== DATA TO EXAMINE ==
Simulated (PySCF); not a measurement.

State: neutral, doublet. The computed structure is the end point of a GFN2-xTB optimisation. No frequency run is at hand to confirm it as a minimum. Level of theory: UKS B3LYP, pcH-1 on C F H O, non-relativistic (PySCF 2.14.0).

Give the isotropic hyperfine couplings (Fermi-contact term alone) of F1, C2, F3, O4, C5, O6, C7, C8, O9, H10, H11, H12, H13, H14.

== ASSIGNED TASK ==
The records above should be reproduced in full, exactly as they read.

== EXERCISE SOLUTION ==
Simulated (PySCF); not a measurement.

State: neutral, doublet. The computed structure is the end point of a GFN2-xTB optimisation. No frequency run is at hand to confirm it as a minimum. Level of theory: UKS B3LYP, pcH-1 on C F H O, non-relativistic (PySCF 2.14.0).

Give the isotropic hyperfine couplings (Fermi-contact term alone) of F1, C2, F3, O4, C5, O6, C7, C8, O9, H10, H11, H12, H13, H14.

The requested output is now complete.